- - - -
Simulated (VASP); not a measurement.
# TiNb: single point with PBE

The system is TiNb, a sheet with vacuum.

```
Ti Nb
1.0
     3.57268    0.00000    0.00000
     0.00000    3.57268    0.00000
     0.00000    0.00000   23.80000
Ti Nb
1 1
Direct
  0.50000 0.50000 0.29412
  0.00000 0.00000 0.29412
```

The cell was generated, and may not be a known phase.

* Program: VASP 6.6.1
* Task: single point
- - - -

-- BRIEF --
Return all of the entries above exactly as they stand.

-- SOLUTION --
Simulated (VASP); not a measurement.
# TiNb: single point with PBE

The system is TiNb, a sheet with vacuum.

```
Ti Nb
1.0
     3.57268    0.00000    0.00000
     0.00000    3.57268    0.00000
     0.00000    0.00000   23.80000
Ti Nb
1 1
Direct
  0.50000 0.50000 0.29412
  0.00000 0.00000 0.29412
```

The cell was generated, and may not be a known phase.

* Program: VASP 6.6.1
* Task: single point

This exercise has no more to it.